── EXCERPTED RECORDS
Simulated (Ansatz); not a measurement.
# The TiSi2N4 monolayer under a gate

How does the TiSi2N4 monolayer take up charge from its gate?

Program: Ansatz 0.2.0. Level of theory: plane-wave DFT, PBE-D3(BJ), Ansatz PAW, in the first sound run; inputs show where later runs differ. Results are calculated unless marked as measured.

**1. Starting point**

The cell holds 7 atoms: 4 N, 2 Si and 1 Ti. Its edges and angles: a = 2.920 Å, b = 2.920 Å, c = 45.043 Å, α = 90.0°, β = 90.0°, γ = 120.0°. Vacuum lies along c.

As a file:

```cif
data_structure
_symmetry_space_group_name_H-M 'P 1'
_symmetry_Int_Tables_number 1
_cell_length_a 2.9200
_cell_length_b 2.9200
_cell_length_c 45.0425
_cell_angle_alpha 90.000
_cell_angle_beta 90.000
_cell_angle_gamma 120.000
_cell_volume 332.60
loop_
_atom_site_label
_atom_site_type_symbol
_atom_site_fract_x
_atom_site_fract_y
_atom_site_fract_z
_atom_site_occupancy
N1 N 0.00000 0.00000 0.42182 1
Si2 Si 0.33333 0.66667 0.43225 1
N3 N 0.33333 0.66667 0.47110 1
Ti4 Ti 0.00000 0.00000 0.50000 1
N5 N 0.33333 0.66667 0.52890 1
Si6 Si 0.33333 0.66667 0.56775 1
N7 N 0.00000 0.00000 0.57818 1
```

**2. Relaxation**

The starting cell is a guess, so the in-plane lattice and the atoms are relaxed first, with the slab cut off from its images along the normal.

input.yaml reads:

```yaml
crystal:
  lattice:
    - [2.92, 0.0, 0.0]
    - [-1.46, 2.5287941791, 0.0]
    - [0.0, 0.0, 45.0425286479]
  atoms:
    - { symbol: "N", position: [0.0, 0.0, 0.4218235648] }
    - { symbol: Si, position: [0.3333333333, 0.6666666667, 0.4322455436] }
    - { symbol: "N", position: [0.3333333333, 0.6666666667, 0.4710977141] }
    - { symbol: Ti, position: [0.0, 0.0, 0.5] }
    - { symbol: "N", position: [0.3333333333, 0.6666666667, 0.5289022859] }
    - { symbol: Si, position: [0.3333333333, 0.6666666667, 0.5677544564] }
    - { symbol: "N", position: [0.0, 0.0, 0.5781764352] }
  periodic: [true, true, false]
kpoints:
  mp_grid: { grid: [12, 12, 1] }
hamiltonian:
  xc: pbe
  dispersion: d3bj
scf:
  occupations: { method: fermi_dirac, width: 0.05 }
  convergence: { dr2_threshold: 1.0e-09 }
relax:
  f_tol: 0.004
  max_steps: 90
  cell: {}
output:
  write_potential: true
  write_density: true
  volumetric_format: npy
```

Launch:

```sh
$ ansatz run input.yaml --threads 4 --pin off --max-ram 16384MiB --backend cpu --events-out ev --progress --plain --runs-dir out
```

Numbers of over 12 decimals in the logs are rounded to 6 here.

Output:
────

Reproduce exactly, please, only the lines from the start of the data above to the line that contains "How does the", with both ends kept.

Simulated (Ansatz); not a measurement.
# The TiSi2N4 monolayer under a gate

How does the TiSi2N4 monolayer take up charge from its gate?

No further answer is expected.